> [Task item] The line that contains "0.9787 | 689 |" marks the end: retype the data below exactly from its first line through that line.

> [Source material]
☆ ☆ ☆ ☆ ☆
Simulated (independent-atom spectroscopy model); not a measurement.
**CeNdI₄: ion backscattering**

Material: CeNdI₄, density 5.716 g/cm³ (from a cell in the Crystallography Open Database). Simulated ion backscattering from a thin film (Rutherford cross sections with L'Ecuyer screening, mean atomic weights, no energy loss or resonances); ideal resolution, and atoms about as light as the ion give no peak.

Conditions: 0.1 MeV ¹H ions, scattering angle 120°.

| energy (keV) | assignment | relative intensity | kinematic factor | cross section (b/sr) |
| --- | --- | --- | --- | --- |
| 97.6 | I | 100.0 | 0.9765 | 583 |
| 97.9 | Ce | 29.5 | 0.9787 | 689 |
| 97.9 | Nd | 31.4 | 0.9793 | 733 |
☆ ☆ ☆ ☆ ☆

> [Solution]
Simulated (independent-atom spectroscopy model); not a measurement.
**CeNdI₄: ion backscattering**

Material: CeNdI₄, density 5.716 g/cm³ (from a cell in the Crystallography Open Database). Simulated ion backscattering from a thin film (Rutherford cross sections with L'Ecuyer screening, mean atomic weights, no energy loss or resonances); ideal resolution, and atoms about as light as the ion give no peak.

Conditions: 0.1 MeV ¹H ions, scattering angle 120°.

| energy (keV) | assignment | relative intensity | kinematic factor | cross section (b/sr) |
| --- | --- | --- | --- | --- |
| 97.6 | I | 100.0 | 0.9765 | 583 |
| 97.9 | Ce | 29.5 | 0.9787 | 689 |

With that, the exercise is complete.